## TASK ITEM
The first line of the data below and every line after it, through the one with "Method: def2-SVPD basis;", must be transcribed without change.

*** Opening RECORD EXCERPTS ***

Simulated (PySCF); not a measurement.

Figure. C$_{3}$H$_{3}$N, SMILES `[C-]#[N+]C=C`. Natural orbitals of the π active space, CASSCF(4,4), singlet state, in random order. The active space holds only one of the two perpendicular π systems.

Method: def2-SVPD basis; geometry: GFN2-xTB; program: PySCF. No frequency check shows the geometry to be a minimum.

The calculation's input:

*** Closing RECORD EXCERPTS ***

## TASK OUTPUT
Simulated (PySCF); not a measurement.

Figure. C$_{3}$H$_{3}$N, SMILES `[C-]#[N+]C=C`. Natural orbitals of the π active space, CASSCF(4,4), singlet state, in random order. The active space holds only one of the two perpendicular π systems.

Method: def2-SVPD basis; geometry: GFN2-xTB; program: PySCF. No frequency check shows the geometry to be a minimum.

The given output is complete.